Material shown.
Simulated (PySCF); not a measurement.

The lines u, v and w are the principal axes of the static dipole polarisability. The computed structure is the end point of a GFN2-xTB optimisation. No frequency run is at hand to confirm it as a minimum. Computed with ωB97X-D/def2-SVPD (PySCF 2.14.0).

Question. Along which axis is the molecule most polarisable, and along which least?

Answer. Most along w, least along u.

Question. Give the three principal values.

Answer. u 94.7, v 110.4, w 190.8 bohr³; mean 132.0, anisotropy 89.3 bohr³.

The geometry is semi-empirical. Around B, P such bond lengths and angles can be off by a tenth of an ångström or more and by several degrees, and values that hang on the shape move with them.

Required action.
Restate word for word the lines above, beginning at the first one and ending at the line that carries "Answer. u 94.7, v".

Response.
Simulated (PySCF); not a measurement.

The lines u, v and w are the principal axes of the static dipole polarisability. The computed structure is the end point of a GFN2-xTB optimisation. No frequency run is at hand to confirm it as a minimum. Computed with ωB97X-D/def2-SVPD (PySCF 2.14.0).

Question. Along which axis is the molecule most polarisable, and along which least?

Answer. Most along w, least along u.

Question. Give the three principal values.

Answer. u 94.7, v 110.4, w 190.8 bohr³; mean 132.0, anisotropy 89.3 bohr³.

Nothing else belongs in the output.